## Work request:
Starting at the top of the entries below, print each line exactly until the line with "Inputs (values chosen" has been printed too.

## Records shown:
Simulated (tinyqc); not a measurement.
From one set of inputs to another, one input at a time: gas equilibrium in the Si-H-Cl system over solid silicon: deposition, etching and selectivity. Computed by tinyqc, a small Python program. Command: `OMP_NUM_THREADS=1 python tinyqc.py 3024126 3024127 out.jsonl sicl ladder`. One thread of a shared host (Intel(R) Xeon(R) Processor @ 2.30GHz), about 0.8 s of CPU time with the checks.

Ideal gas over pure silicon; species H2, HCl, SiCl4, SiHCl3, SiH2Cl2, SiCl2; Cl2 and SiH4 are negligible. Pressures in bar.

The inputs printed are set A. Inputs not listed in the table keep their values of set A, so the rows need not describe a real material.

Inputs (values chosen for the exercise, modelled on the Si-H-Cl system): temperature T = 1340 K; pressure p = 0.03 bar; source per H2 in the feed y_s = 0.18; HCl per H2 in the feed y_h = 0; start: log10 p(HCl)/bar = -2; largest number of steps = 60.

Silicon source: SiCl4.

## Response area:
Simulated (tinyqc); not a measurement.
From one set of inputs to another, one input at a time: gas equilibrium in the Si-H-Cl system over solid silicon: deposition, etching and selectivity. Computed by tinyqc, a small Python program. Command: `OMP_NUM_THREADS=1 python tinyqc.py 3024126 3024127 out.jsonl sicl ladder`. One thread of a shared host (Intel(R) Xeon(R) Processor @ 2.30GHz), about 0.8 s of CPU time with the checks.

Ideal gas over pure silicon; species H2, HCl, SiCl4, SiHCl3, SiH2Cl2, SiCl2; Cl2 and SiH4 are negligible. Pressures in bar.

The inputs printed are set A. Inputs not listed in the table keep their values of set A, so the rows need not describe a real material.

Inputs (values chosen for the exercise, modelled on the Si-H-Cl system): temperature T = 1340 K; pressure p = 0.03 bar; source per H2 in the feed y_s = 0.18; HCl per H2 in the feed y_h = 0; start: log10 p(HCl)/bar = -2; largest number of steps = 60.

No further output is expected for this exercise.